All the entries that follow are to be returned exactly.

#### Material supplied ####

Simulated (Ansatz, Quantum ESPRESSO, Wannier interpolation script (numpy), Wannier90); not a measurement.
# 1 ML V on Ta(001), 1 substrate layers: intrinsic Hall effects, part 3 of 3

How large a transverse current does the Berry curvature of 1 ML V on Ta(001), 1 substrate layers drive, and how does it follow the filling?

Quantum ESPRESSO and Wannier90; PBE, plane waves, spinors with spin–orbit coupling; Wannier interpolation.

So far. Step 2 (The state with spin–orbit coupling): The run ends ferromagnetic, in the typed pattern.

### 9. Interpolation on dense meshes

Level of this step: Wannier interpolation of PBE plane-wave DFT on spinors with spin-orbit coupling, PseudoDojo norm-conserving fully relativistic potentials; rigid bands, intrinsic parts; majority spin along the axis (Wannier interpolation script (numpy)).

####

Exercise answer
Simulated (Ansatz, Quantum ESPRESSO, Wannier interpolation script (numpy), Wannier90); not a measurement.
# 1 ML V on Ta(001), 1 substrate layers: intrinsic Hall effects, part 3 of 3

How large a transverse current does the Berry curvature of 1 ML V on Ta(001), 1 substrate layers drive, and how does it follow the filling?

Quantum ESPRESSO and Wannier90; PBE, plane waves, spinors with spin–orbit coupling; Wannier interpolation.

So far. Step 2 (The state with spin–orbit coupling): The run ends ferromagnetic, in the typed pattern.

### 9. Interpolation on dense meshes

Level of this step: Wannier interpolation of PBE plane-wave DFT on spinors with spin-orbit coupling, PseudoDojo norm-conserving fully relativistic potentials; rigid bands, intrinsic parts; majority spin along the axis (Wannier interpolation script (numpy)).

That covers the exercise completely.